▸ LISTED ENTRIES
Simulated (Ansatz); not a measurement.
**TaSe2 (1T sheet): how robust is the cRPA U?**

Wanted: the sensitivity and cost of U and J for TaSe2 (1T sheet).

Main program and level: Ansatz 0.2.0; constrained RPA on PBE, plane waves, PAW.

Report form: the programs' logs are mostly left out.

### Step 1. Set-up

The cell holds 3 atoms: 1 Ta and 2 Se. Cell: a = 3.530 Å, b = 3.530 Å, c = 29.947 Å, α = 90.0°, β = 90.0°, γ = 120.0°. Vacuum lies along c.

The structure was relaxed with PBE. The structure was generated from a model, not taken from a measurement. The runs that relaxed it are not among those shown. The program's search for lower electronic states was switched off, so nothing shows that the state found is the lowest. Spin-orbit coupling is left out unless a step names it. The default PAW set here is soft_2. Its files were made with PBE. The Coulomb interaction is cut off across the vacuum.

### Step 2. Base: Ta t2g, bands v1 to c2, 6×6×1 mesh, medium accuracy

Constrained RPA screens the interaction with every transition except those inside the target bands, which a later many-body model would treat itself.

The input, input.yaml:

▸ ASSIGNED TASK
All of the entries must be printed again exactly as given.

▸ ANSWER SPACE
Simulated (Ansatz); not a measurement.
**TaSe2 (1T sheet): how robust is the cRPA U?**

Wanted: the sensitivity and cost of U and J for TaSe2 (1T sheet).

Main program and level: Ansatz 0.2.0; constrained RPA on PBE, plane waves, PAW.

Report form: the programs' logs are mostly left out.

### Step 1. Set-up

The cell holds 3 atoms: 1 Ta and 2 Se. Cell: a = 3.530 Å, b = 3.530 Å, c = 29.947 Å, α = 90.0°, β = 90.0°, γ = 120.0°. Vacuum lies along c.

The structure was relaxed with PBE. The structure was generated from a model, not taken from a measurement. The runs that relaxed it are not among those shown. The program's search for lower electronic states was switched off, so nothing shows that the state found is the lowest. Spin-orbit coupling is left out unless a step names it. The default PAW set here is soft_2. Its files were made with PBE. The Coulomb interaction is cut off across the vacuum.

### Step 2. Base: Ta t2g, bands v1 to c2, 6×6×1 mesh, medium accuracy

Constrained RPA screens the interaction with every transition except those inside the target bands, which a later many-body model would treat itself.

The input, input.yaml:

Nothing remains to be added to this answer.